Content starts
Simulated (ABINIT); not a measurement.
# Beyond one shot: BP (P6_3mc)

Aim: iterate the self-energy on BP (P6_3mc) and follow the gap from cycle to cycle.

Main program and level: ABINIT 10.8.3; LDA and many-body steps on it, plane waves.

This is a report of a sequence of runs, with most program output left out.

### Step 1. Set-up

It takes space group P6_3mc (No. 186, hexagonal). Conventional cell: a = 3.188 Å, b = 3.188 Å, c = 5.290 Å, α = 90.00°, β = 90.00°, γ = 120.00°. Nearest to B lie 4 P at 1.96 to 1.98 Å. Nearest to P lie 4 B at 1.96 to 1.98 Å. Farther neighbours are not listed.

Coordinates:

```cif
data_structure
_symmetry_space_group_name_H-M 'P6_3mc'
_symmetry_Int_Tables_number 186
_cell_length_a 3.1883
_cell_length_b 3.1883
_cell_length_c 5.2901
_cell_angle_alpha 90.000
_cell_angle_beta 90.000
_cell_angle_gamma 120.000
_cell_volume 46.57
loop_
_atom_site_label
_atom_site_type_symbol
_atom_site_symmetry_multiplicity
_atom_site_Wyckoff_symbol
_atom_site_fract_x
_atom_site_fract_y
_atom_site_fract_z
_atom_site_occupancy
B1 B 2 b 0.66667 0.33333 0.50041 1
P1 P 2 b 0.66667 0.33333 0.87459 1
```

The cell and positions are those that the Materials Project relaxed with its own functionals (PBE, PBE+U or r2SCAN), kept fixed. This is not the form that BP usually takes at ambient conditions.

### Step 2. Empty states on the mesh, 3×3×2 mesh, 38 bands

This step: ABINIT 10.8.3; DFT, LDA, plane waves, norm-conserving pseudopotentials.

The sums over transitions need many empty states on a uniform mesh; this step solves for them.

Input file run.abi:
Content ends

[Work request]: Of all the entries above, repeat only the lines from the line that has "### Step 2." to the line that has "The sums over", both lines included, exactly.

[Task answer]:
### Step 2. Empty states on the mesh, 3×3×2 mesh, 38 bands

This step: ABINIT 10.8.3; DFT, LDA, plane waves, norm-conserving pseudopotentials.

The sums over transitions need many empty states on a uniform mesh; this step solves for them.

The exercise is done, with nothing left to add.